___
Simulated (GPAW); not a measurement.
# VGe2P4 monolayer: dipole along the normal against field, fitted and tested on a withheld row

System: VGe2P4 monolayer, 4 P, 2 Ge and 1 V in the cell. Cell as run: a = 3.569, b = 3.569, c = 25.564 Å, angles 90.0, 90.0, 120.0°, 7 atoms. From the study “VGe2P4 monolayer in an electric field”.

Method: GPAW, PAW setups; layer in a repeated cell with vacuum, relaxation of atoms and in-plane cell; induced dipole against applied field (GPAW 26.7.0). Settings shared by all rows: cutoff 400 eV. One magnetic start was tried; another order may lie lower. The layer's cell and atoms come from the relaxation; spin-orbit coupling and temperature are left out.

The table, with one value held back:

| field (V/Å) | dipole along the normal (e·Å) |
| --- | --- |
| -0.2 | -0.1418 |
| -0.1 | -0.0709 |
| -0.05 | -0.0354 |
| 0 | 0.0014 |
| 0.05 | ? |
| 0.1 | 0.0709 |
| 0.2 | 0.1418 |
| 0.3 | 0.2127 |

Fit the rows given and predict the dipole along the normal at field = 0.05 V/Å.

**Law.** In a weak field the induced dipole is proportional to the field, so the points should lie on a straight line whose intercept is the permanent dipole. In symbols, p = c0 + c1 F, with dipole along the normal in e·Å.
___

Work request
Beginning with the opening line above, retype the records exactly through the line with "Fit the rows", both ends included.

Task solution
Simulated (GPAW); not a measurement.
# VGe2P4 monolayer: dipole along the normal against field, fitted and tested on a withheld row

System: VGe2P4 monolayer, 4 P, 2 Ge and 1 V in the cell. Cell as run: a = 3.569, b = 3.569, c = 25.564 Å, angles 90.0, 90.0, 120.0°, 7 atoms. From the study “VGe2P4 monolayer in an electric field”.

Method: GPAW, PAW setups; layer in a repeated cell with vacuum, relaxation of atoms and in-plane cell; induced dipole against applied field (GPAW 26.7.0). Settings shared by all rows: cutoff 400 eV. One magnetic start was tried; another order may lie lower. The layer's cell and atoms come from the relaxation; spin-orbit coupling and temperature are left out.

The table, with one value held back:

| field (V/Å) | dipole along the normal (e·Å) |
| --- | --- |
| -0.2 | -0.1418 |
| -0.1 | -0.0709 |
| -0.05 | -0.0354 |
| 0 | 0.0014 |
| 0.05 | ? |
| 0.1 | 0.0709 |
| 0.2 | 0.1418 |
| 0.3 | 0.2127 |

Fit the rows given and predict the dipole along the normal at field = 0.05 V/Å.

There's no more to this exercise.